Below is a listing; restate from it, character for character, the lines beginning at the line holding "The source of" and ending at the line holding "Settings: PBE, 7×7×10", both included.

Segment Open

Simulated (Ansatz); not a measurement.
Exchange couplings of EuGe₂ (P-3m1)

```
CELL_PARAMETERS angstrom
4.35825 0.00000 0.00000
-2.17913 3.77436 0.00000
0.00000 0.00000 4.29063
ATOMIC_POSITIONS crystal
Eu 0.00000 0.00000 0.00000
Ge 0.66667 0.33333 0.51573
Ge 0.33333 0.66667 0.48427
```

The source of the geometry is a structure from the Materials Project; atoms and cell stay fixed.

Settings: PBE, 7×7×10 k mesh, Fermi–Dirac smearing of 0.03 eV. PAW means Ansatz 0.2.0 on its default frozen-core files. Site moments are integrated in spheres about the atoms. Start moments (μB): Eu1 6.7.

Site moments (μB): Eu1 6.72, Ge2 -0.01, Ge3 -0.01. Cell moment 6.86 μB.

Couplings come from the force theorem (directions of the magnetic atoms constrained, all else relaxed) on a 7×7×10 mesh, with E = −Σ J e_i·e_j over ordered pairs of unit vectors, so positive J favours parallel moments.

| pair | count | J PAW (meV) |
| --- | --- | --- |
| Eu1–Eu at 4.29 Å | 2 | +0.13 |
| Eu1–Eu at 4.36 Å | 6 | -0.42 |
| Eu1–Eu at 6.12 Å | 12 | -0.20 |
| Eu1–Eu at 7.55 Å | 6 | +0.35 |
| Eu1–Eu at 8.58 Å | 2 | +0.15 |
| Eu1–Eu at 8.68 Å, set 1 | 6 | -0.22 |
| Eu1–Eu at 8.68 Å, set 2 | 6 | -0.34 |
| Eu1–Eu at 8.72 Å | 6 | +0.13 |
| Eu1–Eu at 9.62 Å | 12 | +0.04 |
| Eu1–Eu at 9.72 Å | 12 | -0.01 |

Segment Closed

Written answer.
The source of the geometry is a structure from the Materials Project; atoms and cell stay fixed.

Settings: PBE, 7×7×10 k mesh, Fermi–Dirac smearing of 0.03 eV. PAW means Ansatz 0.2.0 on its default frozen-core files. Site moments are integrated in spheres about the atoms. Start moments (μB): Eu1 6.7.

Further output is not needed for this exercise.